- [Record excerpts]:
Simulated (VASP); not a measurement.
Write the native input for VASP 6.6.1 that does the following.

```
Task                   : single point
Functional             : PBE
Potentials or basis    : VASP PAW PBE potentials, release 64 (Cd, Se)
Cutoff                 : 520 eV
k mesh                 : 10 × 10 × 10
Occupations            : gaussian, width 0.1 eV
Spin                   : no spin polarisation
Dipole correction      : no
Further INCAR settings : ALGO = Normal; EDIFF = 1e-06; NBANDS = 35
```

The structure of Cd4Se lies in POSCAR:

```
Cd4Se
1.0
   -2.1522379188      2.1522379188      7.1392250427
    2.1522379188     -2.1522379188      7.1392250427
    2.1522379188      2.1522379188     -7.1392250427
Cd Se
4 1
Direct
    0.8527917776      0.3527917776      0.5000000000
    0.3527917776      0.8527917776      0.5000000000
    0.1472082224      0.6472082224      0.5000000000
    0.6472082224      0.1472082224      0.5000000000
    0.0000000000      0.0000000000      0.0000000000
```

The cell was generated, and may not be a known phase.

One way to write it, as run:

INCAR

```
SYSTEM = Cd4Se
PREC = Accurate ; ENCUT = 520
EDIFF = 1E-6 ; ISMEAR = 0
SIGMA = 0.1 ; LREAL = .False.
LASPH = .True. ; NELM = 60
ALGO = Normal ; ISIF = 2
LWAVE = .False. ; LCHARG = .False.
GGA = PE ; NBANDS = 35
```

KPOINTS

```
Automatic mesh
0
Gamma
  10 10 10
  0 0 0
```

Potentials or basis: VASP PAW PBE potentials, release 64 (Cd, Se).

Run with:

- [Action item]:
Copy out the entire listing word for word. Keep every line as it is.

- [Reply]:
Simulated (VASP); not a measurement.
Write the native input for VASP 6.6.1 that does the following.

```
Task                   : single point
Functional             : PBE
Potentials or basis    : VASP PAW PBE potentials, release 64 (Cd, Se)
Cutoff                 : 520 eV
k mesh                 : 10 × 10 × 10
Occupations            : gaussian, width 0.1 eV
Spin                   : no spin polarisation
Dipole correction      : no
Further INCAR settings : ALGO = Normal; EDIFF = 1e-06; NBANDS = 35
```

The structure of Cd4Se lies in POSCAR:

```
Cd4Se
1.0
   -2.1522379188      2.1522379188      7.1392250427
    2.1522379188     -2.1522379188      7.1392250427
    2.1522379188      2.1522379188     -7.1392250427
Cd Se
4 1
Direct
    0.8527917776      0.3527917776      0.5000000000
    0.3527917776      0.8527917776      0.5000000000
    0.1472082224      0.6472082224      0.5000000000
    0.6472082224      0.1472082224      0.5000000000
    0.0000000000      0.0000000000      0.0000000000
```

The cell was generated, and may not be a known phase.

One way to write it, as run:

INCAR

```
SYSTEM = Cd4Se
PREC = Accurate ; ENCUT = 520
EDIFF = 1E-6 ; ISMEAR = 0
SIGMA = 0.1 ; LREAL = .False.
LASPH = .True. ; NELM = 60
ALGO = Normal ; ISIF = 2
LWAVE = .False. ; LCHARG = .False.
GGA = PE ; NBANDS = 35
```

KPOINTS

```
Automatic mesh
0
Gamma
  10 10 10
  0 0 0
```

Potentials or basis: VASP PAW PBE potentials, release 64 (Cd, Se).

Run with:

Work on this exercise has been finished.